(MATERIAL SHOWN):
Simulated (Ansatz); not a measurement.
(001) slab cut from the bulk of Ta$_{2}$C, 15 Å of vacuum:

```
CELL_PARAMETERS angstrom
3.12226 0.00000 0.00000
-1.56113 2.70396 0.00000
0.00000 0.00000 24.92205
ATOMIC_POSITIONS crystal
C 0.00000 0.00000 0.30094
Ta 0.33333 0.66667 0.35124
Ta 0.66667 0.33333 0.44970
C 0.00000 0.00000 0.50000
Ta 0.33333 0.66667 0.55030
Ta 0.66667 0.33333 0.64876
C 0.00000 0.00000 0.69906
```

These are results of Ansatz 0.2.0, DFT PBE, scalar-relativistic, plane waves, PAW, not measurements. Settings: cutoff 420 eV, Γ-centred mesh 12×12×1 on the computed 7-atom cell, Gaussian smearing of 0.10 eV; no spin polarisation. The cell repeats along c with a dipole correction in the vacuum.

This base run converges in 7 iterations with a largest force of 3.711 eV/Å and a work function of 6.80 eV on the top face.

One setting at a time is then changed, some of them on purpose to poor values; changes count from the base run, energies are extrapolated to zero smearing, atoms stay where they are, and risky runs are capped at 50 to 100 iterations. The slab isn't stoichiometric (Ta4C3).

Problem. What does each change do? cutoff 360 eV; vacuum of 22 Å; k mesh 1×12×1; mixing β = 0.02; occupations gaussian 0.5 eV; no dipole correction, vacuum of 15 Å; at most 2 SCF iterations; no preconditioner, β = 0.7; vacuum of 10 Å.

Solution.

(ASSIGNMENT): Without changing a single character, repeat each record.

(ANSWER SPACE):
Simulated (Ansatz); not a measurement.
(001) slab cut from the bulk of Ta$_{2}$C, 15 Å of vacuum:

```
CELL_PARAMETERS angstrom
3.12226 0.00000 0.00000
-1.56113 2.70396 0.00000
0.00000 0.00000 24.92205
ATOMIC_POSITIONS crystal
C 0.00000 0.00000 0.30094
Ta 0.33333 0.66667 0.35124
Ta 0.66667 0.33333 0.44970
C 0.00000 0.00000 0.50000
Ta 0.33333 0.66667 0.55030
Ta 0.66667 0.33333 0.64876
C 0.00000 0.00000 0.69906
```

These are results of Ansatz 0.2.0, DFT PBE, scalar-relativistic, plane waves, PAW, not measurements. Settings: cutoff 420 eV, Γ-centred mesh 12×12×1 on the computed 7-atom cell, Gaussian smearing of 0.10 eV; no spin polarisation. The cell repeats along c with a dipole correction in the vacuum.

This base run converges in 7 iterations with a largest force of 3.711 eV/Å and a work function of 6.80 eV on the top face.

One setting at a time is then changed, some of them on purpose to poor values; changes count from the base run, energies are extrapolated to zero smearing, atoms stay where they are, and risky runs are capped at 50 to 100 iterations. The slab isn't stoichiometric (Ta4C3).

Problem. What does each change do? cutoff 360 eV; vacuum of 22 Å; k mesh 1×12×1; mixing β = 0.02; occupations gaussian 0.5 eV; no dipole correction, vacuum of 15 Å; at most 2 SCF iterations; no preconditioner, β = 0.7; vacuum of 10 Å.

Solution.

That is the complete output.